### Action item
In the material below, find the line containing "Calculated with Quantum" and the line containing "### Step 1. The starting structure", then reproduce exactly both of them and every line between, and nothing else.

···

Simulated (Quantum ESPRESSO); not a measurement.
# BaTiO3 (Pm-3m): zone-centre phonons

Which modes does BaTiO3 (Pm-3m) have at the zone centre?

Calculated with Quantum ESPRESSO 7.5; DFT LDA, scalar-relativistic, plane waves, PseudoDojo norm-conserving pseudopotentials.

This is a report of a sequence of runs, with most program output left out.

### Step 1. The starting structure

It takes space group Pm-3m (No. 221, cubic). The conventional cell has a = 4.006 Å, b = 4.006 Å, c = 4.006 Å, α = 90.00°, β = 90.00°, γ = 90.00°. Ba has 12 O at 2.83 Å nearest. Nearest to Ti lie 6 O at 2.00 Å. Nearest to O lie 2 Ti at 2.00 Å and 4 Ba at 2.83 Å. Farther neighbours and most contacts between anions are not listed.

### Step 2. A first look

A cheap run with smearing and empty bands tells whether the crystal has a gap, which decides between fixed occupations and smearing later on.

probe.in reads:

···

### Expected answer
Calculated with Quantum ESPRESSO 7.5; DFT LDA, scalar-relativistic, plane waves, PseudoDojo norm-conserving pseudopotentials.

This is a report of a sequence of runs, with most program output left out.

### Step 1. The starting structure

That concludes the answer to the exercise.